■ Activity:
Start at the first line of the listing below. Write out each line exactly, stopping after the one that contains "Relaxing the period**".

■ Extracted data:
*** Begin section ***

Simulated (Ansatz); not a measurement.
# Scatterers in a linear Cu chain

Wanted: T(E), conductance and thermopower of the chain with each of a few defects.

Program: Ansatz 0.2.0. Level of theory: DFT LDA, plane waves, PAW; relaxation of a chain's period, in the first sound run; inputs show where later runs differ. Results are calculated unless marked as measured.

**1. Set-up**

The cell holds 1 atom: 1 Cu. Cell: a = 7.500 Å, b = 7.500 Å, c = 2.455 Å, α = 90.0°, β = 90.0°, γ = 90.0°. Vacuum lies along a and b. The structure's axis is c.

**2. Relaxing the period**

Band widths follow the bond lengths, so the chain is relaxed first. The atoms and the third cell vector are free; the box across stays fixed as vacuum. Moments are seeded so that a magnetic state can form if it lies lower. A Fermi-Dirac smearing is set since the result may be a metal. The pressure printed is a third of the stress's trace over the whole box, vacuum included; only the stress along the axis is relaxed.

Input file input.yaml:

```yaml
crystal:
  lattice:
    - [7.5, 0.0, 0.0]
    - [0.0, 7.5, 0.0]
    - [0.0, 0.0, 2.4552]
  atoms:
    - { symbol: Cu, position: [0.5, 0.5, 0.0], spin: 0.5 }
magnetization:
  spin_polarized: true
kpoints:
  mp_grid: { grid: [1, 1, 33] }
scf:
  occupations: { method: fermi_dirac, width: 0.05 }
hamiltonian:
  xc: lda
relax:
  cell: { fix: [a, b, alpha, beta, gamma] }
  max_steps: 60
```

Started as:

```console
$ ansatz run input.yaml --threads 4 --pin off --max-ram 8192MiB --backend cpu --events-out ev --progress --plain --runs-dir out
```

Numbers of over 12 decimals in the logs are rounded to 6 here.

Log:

*** End section ***

■ Exercise response:
Simulated (Ansatz); not a measurement.
# Scatterers in a linear Cu chain

Wanted: T(E), conductance and thermopower of the chain with each of a few defects.

Program: Ansatz 0.2.0. Level of theory: DFT LDA, plane waves, PAW; relaxation of a chain's period, in the first sound run; inputs show where later runs differ. Results are calculated unless marked as measured.

**1. Set-up**

The cell holds 1 atom: 1 Cu. Cell: a = 7.500 Å, b = 7.500 Å, c = 2.455 Å, α = 90.0°, β = 90.0°, γ = 90.0°. Vacuum lies along a and b. The structure's axis is c.

**2. Relaxing the period**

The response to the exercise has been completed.